> Material provided:
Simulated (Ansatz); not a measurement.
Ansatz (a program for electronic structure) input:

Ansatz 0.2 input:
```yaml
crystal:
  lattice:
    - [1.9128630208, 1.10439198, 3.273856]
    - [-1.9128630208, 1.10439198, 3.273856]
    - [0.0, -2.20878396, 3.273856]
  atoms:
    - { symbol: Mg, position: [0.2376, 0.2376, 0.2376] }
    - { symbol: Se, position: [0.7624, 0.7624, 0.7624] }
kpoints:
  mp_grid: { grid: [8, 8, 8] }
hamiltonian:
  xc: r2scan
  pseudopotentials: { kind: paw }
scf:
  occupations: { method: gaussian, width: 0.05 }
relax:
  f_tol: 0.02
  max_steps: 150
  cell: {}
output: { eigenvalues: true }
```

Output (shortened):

> Exercise:
Set down each entry again, unchanged.

> Exercise answer:
Simulated (Ansatz); not a measurement.
Ansatz (a program for electronic structure) input:

Ansatz 0.2 input:
```yaml
crystal:
  lattice:
    - [1.9128630208, 1.10439198, 3.273856]
    - [-1.9128630208, 1.10439198, 3.273856]
    - [0.0, -2.20878396, 3.273856]
  atoms:
    - { symbol: Mg, position: [0.2376, 0.2376, 0.2376] }
    - { symbol: Se, position: [0.7624, 0.7624, 0.7624] }
kpoints:
  mp_grid: { grid: [8, 8, 8] }
hamiltonian:
  xc: r2scan
  pseudopotentials: { kind: paw }
scf:
  occupations: { method: gaussian, width: 0.05 }
relax:
  f_tol: 0.02
  max_steps: 150
  cell: {}
output: { eigenvalues: true }
```

Output (shortened):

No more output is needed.